[TASK ITEM]
Output the data below exactly.

[DATA TO EXAMINE]
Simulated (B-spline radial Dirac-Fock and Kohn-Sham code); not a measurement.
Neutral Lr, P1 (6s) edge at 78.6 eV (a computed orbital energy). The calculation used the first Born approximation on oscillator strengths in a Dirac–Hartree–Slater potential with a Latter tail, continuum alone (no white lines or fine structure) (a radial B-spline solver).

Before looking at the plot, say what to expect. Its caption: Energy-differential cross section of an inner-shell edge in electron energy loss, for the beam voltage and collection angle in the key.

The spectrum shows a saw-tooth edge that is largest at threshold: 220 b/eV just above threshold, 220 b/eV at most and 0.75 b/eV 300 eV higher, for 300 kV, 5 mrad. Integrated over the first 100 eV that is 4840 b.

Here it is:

[REPLY]
Simulated (B-spline radial Dirac-Fock and Kohn-Sham code); not a measurement.
Neutral Lr, P1 (6s) edge at 78.6 eV (a computed orbital energy). The calculation used the first Born approximation on oscillator strengths in a Dirac–Hartree–Slater potential with a Latter tail, continuum alone (no white lines or fine structure) (a radial B-spline solver).

Before looking at the plot, say what to expect. Its caption: Energy-differential cross section of an inner-shell edge in electron energy loss, for the beam voltage and collection angle in the key.

The spectrum shows a saw-tooth edge that is largest at threshold: 220 b/eV just above threshold, 220 b/eV at most and 0.75 b/eV 300 eV higher, for 300 kV, 5 mrad. Integrated over the first 100 eV that is 4840 b.

Here it is:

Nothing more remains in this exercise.